WORK ITEM =
Below is a block of entries; repeat exactly the lines starting at the line that contains "Material: LiLa₂SbO₆, density" and ending at the line that contains "The depth is", both included.

SUPPLIED RECORDS =
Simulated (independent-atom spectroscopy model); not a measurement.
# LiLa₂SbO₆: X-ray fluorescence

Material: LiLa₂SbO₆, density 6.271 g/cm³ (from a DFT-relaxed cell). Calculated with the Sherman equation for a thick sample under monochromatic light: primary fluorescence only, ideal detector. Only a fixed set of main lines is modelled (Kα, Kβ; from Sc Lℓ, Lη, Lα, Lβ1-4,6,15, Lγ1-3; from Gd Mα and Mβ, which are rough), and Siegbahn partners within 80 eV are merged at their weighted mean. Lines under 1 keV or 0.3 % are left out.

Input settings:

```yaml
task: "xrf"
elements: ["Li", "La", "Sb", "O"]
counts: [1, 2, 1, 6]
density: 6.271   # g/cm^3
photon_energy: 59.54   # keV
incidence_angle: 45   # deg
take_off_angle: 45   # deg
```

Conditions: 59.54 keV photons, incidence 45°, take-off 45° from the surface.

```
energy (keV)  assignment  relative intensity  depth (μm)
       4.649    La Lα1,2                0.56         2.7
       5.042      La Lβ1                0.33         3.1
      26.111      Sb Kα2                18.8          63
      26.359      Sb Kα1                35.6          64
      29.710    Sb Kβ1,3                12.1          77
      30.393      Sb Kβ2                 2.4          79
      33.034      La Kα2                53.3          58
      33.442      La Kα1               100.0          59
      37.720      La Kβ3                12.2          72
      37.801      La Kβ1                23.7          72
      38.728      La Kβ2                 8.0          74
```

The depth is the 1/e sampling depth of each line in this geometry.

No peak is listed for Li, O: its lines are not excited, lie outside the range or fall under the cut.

ANSWER BOX =
Material: LiLa₂SbO₆, density 6.271 g/cm³ (from a DFT-relaxed cell). Calculated with the Sherman equation for a thick sample under monochromatic light: primary fluorescence only, ideal detector. Only a fixed set of main lines is modelled (Kα, Kβ; from Sc Lℓ, Lη, Lα, Lβ1-4,6,15, Lγ1-3; from Gd Mα and Mβ, which are rough), and Siegbahn partners within 80 eV are merged at their weighted mean. Lines under 1 keV or 0.3 % are left out.

Input settings:

```yaml
task: "xrf"
elements: ["Li", "La", "Sb", "O"]
counts: [1, 2, 1, 6]
density: 6.271   # g/cm^3
photon_energy: 59.54   # keV
incidence_angle: 45   # deg
take_off_angle: 45   # deg
```

Conditions: 59.54 keV photons, incidence 45°, take-off 45° from the surface.

```
energy (keV)  assignment  relative intensity  depth (μm)
       4.649    La Lα1,2                0.56         2.7
       5.042      La Lβ1                0.33         3.1
      26.111      Sb Kα2                18.8          63
      26.359      Sb Kα1                35.6          64
      29.710    Sb Kβ1,3                12.1          77
      30.393      Sb Kβ2                 2.4          79
      33.034      La Kα2                53.3          58
      33.442      La Kα1               100.0          59
      37.720      La Kβ3                12.2          72
      37.801      La Kβ1                23.7          72
      38.728      La Kβ2                 8.0          74
```

The depth is the 1/e sampling depth of each line in this geometry.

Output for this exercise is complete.